▬▬▬▬▬▬

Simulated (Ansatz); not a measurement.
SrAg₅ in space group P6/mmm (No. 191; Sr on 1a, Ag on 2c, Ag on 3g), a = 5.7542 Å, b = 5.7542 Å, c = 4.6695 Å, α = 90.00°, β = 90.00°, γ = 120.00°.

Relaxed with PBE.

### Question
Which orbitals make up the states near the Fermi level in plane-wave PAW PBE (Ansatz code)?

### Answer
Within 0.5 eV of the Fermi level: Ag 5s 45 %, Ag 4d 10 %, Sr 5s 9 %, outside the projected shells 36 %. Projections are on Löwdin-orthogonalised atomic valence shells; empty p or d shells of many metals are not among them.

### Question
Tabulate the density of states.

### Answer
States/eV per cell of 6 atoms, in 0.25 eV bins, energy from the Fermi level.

▬▬▬▬▬▬

→ Work item:
Transcribe only the lines from the beginning of the entries to the line with "Which orbitals make", inclusive, exactly as written.

→ Your response:
Simulated (Ansatz); not a measurement.
SrAg₅ in space group P6/mmm (No. 191; Sr on 1a, Ag on 2c, Ag on 3g), a = 5.7542 Å, b = 5.7542 Å, c = 4.6695 Å, α = 90.00°, β = 90.00°, γ = 120.00°.

Relaxed with PBE.

### Question
Which orbitals make up the states near the Fermi level in plane-wave PAW PBE (Ansatz code)?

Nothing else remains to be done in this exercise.